━━━━━ Listed entries ━━━━━

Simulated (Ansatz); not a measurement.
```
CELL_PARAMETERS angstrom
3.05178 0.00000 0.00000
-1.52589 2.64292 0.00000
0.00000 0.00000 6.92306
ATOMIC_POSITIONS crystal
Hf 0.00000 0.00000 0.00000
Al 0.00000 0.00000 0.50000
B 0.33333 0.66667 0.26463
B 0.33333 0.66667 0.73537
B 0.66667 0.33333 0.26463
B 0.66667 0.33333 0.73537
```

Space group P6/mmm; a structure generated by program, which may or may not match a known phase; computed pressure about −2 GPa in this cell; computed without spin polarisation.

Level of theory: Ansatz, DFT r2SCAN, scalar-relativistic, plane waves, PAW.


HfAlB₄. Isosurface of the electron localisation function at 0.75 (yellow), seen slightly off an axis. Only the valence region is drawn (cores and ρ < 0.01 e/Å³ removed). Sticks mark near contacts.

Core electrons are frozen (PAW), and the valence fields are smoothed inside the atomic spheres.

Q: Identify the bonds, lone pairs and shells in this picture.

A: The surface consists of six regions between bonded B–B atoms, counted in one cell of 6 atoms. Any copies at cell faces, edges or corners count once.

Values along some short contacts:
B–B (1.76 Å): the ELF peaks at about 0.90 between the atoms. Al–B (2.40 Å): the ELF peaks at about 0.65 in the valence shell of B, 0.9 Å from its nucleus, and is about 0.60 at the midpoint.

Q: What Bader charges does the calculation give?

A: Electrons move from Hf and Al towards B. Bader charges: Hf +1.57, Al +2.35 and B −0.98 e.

━━━━━

#### [Work task]
From the first line of the listing above to the line with "Q: What Bader", please transcribe each line exactly, both ends included, and nothing beyond that.

#### [Expected answer]
Simulated (Ansatz); not a measurement.
```
CELL_PARAMETERS angstrom
3.05178 0.00000 0.00000
-1.52589 2.64292 0.00000
0.00000 0.00000 6.92306
ATOMIC_POSITIONS crystal
Hf 0.00000 0.00000 0.00000
Al 0.00000 0.00000 0.50000
B 0.33333 0.66667 0.26463
B 0.33333 0.66667 0.73537
B 0.66667 0.33333 0.26463
B 0.66667 0.33333 0.73537
```

Space group P6/mmm; a structure generated by program, which may or may not match a known phase; computed pressure about −2 GPa in this cell; computed without spin polarisation.

Level of theory: Ansatz, DFT r2SCAN, scalar-relativistic, plane waves, PAW.


HfAlB₄. Isosurface of the electron localisation function at 0.75 (yellow), seen slightly off an axis. Only the valence region is drawn (cores and ρ < 0.01 e/Å³ removed). Sticks mark near contacts.

Core electrons are frozen (PAW), and the valence fields are smoothed inside the atomic spheres.

Q: Identify the bonds, lone pairs and shells in this picture.

A: The surface consists of six regions between bonded B–B atoms, counted in one cell of 6 atoms. Any copies at cell faces, edges or corners count once.

Values along some short contacts:
B–B (1.76 Å): the ELF peaks at about 0.90 between the atoms. Al–B (2.40 Å): the ELF peaks at about 0.65 in the valence shell of B, 0.9 Å from its nucleus, and is about 0.60 at the midpoint.

Q: What Bader charges does the calculation give?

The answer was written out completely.